■ Exercise data ■
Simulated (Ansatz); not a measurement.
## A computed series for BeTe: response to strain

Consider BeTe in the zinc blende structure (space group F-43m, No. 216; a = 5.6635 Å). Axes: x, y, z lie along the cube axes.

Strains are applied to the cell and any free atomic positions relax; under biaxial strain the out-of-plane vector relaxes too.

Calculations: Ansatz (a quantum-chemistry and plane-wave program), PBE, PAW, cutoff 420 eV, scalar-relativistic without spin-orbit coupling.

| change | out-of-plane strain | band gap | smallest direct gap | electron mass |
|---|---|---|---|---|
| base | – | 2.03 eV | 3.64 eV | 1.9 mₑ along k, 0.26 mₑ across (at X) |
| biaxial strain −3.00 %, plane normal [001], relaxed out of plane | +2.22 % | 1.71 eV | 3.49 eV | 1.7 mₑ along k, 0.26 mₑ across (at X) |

■ Activity ■
Only the lines from the beginning of the listing through the line containing "Consider BeTe in" are wanted, each restated word for word.

■ Answer box ■
Simulated (Ansatz); not a measurement.
## A computed series for BeTe: response to strain

Consider BeTe in the zinc blende structure (space group F-43m, No. 216; a = 5.6635 Å). Axes: x, y, z lie along the cube axes.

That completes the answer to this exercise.